Assignment:
Write out the data below exactly, from its first line to the line containing "## Step 1: The system as given", that line included.

Dataset content: Begin
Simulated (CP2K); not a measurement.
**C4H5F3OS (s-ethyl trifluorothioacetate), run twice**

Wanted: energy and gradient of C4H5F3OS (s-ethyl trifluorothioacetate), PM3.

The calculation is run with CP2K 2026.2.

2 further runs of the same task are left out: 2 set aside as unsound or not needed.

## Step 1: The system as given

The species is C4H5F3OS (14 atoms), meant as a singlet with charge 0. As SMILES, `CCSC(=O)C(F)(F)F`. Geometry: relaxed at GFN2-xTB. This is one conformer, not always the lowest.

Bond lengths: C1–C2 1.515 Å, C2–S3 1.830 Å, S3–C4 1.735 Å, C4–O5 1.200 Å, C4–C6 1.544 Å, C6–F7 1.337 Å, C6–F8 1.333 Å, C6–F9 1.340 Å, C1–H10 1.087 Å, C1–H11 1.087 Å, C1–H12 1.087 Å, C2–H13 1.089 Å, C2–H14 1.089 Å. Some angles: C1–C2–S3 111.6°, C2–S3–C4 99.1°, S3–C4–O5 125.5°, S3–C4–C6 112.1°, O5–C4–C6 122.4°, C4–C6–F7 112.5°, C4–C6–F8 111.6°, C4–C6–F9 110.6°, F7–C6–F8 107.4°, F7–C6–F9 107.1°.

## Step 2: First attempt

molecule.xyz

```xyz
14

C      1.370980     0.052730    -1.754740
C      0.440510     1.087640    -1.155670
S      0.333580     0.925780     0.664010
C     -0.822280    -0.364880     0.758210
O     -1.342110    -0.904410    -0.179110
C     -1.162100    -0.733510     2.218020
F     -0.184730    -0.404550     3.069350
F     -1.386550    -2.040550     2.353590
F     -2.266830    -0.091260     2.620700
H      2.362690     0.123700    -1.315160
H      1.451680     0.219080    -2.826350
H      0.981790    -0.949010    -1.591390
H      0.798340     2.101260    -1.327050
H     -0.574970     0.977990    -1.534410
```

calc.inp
Dataset content: End

Response box:
Simulated (CP2K); not a measurement.
**C4H5F3OS (s-ethyl trifluorothioacetate), run twice**

Wanted: energy and gradient of C4H5F3OS (s-ethyl trifluorothioacetate), PM3.

The calculation is run with CP2K 2026.2.

2 further runs of the same task are left out: 2 set aside as unsound or not needed.

## Step 1: The system as given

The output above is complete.